## Given information
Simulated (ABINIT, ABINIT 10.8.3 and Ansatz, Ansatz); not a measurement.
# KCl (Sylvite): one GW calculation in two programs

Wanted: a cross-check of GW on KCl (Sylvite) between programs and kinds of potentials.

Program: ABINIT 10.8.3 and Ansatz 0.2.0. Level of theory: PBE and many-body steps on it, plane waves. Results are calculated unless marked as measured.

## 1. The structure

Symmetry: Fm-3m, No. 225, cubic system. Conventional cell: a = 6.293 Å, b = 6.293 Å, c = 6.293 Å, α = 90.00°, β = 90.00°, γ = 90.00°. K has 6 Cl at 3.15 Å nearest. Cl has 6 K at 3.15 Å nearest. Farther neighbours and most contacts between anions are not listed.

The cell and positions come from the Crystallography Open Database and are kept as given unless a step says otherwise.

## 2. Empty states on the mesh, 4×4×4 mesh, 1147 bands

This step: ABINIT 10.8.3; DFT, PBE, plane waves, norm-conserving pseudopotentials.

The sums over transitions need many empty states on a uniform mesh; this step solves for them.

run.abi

## Activity
When you reach the end of the data, write every line out again verbatim.

## Response box
Simulated (ABINIT, ABINIT 10.8.3 and Ansatz, Ansatz); not a measurement.
# KCl (Sylvite): one GW calculation in two programs

Wanted: a cross-check of GW on KCl (Sylvite) between programs and kinds of potentials.

Program: ABINIT 10.8.3 and Ansatz 0.2.0. Level of theory: PBE and many-body steps on it, plane waves. Results are calculated unless marked as measured.

## 1. The structure

Symmetry: Fm-3m, No. 225, cubic system. Conventional cell: a = 6.293 Å, b = 6.293 Å, c = 6.293 Å, α = 90.00°, β = 90.00°, γ = 90.00°. K has 6 Cl at 3.15 Å nearest. Cl has 6 K at 3.15 Å nearest. Farther neighbours and most contacts between anions are not listed.

The cell and positions come from the Crystallography Open Database and are kept as given unless a step says otherwise.

## 2. Empty states on the mesh, 4×4×4 mesh, 1147 bands

This step: ABINIT 10.8.3; DFT, PBE, plane waves, norm-conserving pseudopotentials.

The sums over transitions need many empty states on a uniform mesh; this step solves for them.

run.abi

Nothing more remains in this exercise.